[Opening Dataset extract section]

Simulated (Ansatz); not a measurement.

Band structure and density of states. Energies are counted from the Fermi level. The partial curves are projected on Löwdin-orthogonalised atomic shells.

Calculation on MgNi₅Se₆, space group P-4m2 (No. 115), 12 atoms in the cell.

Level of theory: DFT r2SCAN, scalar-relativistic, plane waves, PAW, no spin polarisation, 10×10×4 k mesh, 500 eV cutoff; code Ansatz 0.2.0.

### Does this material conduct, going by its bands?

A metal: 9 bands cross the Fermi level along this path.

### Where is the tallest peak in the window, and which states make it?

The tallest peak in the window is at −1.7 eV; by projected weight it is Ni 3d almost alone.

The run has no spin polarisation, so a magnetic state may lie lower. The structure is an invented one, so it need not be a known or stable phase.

[Closing Dataset extract section]

**Work item:**
Retype exactly, and only, the lines above from the one where "A metal: 9 bands" occurs up to and including the one where "The tallest peak in the window is" occurs.

**Exercise output:**
A metal: 9 bands cross the Fermi level along this path.

### Where is the tallest peak in the window, and which states make it?

The tallest peak in the window is at −1.7 eV; by projected weight it is Ni 3d almost alone.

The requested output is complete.